——
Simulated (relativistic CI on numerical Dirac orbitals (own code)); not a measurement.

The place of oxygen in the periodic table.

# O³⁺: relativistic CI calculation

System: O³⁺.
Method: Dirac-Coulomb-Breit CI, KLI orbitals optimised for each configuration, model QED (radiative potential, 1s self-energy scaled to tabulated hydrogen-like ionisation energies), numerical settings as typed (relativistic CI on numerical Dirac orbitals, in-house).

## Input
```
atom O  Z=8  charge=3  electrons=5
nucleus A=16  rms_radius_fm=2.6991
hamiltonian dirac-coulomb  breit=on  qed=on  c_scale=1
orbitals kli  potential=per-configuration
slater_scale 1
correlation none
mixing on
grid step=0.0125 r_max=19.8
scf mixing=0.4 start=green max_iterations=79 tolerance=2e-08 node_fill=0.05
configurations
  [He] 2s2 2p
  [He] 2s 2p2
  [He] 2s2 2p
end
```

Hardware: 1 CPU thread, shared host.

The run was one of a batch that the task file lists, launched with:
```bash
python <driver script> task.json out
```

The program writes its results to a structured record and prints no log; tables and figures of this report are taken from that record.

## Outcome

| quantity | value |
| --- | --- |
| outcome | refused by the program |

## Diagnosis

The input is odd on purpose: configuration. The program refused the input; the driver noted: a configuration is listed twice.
——

## WORK INSTRUCTION
Your task is to restate, word for word, only those lines above that fall between the line holding "the program |" and the line holding "## Diagnosis", inclusive.

## RESPONSE AREA
| outcome | refused by the program |

## Diagnosis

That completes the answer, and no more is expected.